────

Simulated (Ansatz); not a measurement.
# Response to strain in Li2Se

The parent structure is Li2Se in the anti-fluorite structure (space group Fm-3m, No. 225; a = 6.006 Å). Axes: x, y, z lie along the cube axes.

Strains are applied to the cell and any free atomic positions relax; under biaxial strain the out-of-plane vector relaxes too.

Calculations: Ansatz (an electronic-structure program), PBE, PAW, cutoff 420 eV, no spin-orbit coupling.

────

*Assigned task*
Exact lines only, please: output the listing from the first line to the line with "Strains are applied", both included.

*Answer section*
Simulated (Ansatz); not a measurement.
# Response to strain in Li2Se

The parent structure is Li2Se in the anti-fluorite structure (space group Fm-3m, No. 225; a = 6.006 Å). Axes: x, y, z lie along the cube axes.

Strains are applied to the cell and any free atomic positions relax; under biaxial strain the out-of-plane vector relaxes too.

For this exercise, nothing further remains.